» **ACTION ITEM**: Below are records; reproduce exactly the lines from the first through the one containing "none | (b) |".

» **DATA EXTRACT**:
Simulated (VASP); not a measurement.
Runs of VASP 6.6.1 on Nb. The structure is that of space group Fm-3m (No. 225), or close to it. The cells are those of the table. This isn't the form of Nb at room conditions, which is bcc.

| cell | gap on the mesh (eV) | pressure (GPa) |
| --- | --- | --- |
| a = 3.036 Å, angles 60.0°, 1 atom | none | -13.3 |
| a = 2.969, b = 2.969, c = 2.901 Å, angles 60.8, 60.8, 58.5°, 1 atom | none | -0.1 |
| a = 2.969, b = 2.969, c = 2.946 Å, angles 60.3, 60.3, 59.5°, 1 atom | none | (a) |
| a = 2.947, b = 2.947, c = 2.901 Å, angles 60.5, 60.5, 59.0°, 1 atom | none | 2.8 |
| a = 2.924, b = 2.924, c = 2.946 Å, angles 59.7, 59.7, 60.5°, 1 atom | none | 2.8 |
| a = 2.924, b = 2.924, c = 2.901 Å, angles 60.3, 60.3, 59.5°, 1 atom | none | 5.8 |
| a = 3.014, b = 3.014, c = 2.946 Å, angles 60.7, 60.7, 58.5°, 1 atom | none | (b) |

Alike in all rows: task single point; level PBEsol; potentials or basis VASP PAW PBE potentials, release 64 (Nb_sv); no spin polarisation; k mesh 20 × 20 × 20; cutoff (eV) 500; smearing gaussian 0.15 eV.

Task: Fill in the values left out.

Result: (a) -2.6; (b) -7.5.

» **EXERCISE SOLUTION**:
Simulated (VASP); not a measurement.
Runs of VASP 6.6.1 on Nb. The structure is that of space group Fm-3m (No. 225), or close to it. The cells are those of the table. This isn't the form of Nb at room conditions, which is bcc.

| cell | gap on the mesh (eV) | pressure (GPa) |
| --- | --- | --- |
| a = 3.036 Å, angles 60.0°, 1 atom | none | -13.3 |
| a = 2.969, b = 2.969, c = 2.901 Å, angles 60.8, 60.8, 58.5°, 1 atom | none | -0.1 |
| a = 2.969, b = 2.969, c = 2.946 Å, angles 60.3, 60.3, 59.5°, 1 atom | none | (a) |
| a = 2.947, b = 2.947, c = 2.901 Å, angles 60.5, 60.5, 59.0°, 1 atom | none | 2.8 |
| a = 2.924, b = 2.924, c = 2.946 Å, angles 59.7, 59.7, 60.5°, 1 atom | none | 2.8 |
| a = 2.924, b = 2.924, c = 2.901 Å, angles 60.3, 60.3, 59.5°, 1 atom | none | 5.8 |
| a = 3.014, b = 3.014, c = 2.946 Å, angles 60.7, 60.7, 58.5°, 1 atom | none | (b) |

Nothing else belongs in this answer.